# [Exercise data]
^^^^^^^^
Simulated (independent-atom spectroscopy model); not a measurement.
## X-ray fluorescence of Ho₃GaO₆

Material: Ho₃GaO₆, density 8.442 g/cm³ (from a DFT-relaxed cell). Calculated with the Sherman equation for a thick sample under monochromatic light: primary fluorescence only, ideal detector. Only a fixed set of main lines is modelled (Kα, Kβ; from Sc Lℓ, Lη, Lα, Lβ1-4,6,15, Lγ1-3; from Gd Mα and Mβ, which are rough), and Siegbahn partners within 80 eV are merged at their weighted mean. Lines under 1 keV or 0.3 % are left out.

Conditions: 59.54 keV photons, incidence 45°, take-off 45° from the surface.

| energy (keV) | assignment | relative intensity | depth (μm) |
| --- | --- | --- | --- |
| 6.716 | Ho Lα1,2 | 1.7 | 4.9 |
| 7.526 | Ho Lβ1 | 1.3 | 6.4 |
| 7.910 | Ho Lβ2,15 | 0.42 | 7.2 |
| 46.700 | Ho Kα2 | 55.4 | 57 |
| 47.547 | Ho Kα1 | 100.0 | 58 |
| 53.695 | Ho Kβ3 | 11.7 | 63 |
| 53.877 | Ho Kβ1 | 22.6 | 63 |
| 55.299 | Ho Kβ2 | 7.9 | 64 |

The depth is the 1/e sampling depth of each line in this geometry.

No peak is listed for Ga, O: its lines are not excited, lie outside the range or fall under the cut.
^^^^^^^^

# [Assignment]
Give again, unchanged, the lines running from the top of the material above through the line that has "## X-ray fluorescence of Ho₃GaO₆", and nothing more.

# [Task result]
Simulated (independent-atom spectroscopy model); not a measurement.
## X-ray fluorescence of Ho₃GaO₆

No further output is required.